Assignment:
Give each record below again, without a single difference.

↓
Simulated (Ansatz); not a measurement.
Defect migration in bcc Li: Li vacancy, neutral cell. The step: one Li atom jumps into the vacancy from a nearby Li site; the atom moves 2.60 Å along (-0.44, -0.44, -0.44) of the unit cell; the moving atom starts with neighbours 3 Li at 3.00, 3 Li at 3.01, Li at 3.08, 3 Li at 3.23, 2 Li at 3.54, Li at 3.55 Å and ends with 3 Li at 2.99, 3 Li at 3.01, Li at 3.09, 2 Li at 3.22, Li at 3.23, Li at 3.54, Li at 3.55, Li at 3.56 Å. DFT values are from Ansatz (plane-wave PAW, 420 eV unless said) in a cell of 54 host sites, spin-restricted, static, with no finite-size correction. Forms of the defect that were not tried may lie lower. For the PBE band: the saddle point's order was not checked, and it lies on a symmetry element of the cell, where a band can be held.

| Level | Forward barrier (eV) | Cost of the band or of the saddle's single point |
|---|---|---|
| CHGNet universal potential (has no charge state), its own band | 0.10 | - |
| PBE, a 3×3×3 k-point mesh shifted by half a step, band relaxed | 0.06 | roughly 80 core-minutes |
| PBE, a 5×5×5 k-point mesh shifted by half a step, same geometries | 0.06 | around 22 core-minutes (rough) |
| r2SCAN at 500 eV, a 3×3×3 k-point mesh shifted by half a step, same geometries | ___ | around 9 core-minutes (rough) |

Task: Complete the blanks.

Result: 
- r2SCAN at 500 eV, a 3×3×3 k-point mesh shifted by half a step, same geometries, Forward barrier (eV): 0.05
↑

Answer space:
Simulated (Ansatz); not a measurement.
Defect migration in bcc Li: Li vacancy, neutral cell. The step: one Li atom jumps into the vacancy from a nearby Li site; the atom moves 2.60 Å along (-0.44, -0.44, -0.44) of the unit cell; the moving atom starts with neighbours 3 Li at 3.00, 3 Li at 3.01, Li at 3.08, 3 Li at 3.23, 2 Li at 3.54, Li at 3.55 Å and ends with 3 Li at 2.99, 3 Li at 3.01, Li at 3.09, 2 Li at 3.22, Li at 3.23, Li at 3.54, Li at 3.55, Li at 3.56 Å. DFT values are from Ansatz (plane-wave PAW, 420 eV unless said) in a cell of 54 host sites, spin-restricted, static, with no finite-size correction. Forms of the defect that were not tried may lie lower. For the PBE band: the saddle point's order was not checked, and it lies on a symmetry element of the cell, where a band can be held.

| Level | Forward barrier (eV) | Cost of the band or of the saddle's single point |
|---|---|---|
| CHGNet universal potential (has no charge state), its own band | 0.10 | - |
| PBE, a 3×3×3 k-point mesh shifted by half a step, band relaxed | 0.06 | roughly 80 core-minutes |
| PBE, a 5×5×5 k-point mesh shifted by half a step, same geometries | 0.06 | around 22 core-minutes (rough) |
| r2SCAN at 500 eV, a 3×3×3 k-point mesh shifted by half a step, same geometries | ___ | around 9 core-minutes (rough) |

Task: Complete the blanks.

Result: 
- r2SCAN at 500 eV, a 3×3×3 k-point mesh shifted by half a step, same geometries, Forward barrier (eV): 0.05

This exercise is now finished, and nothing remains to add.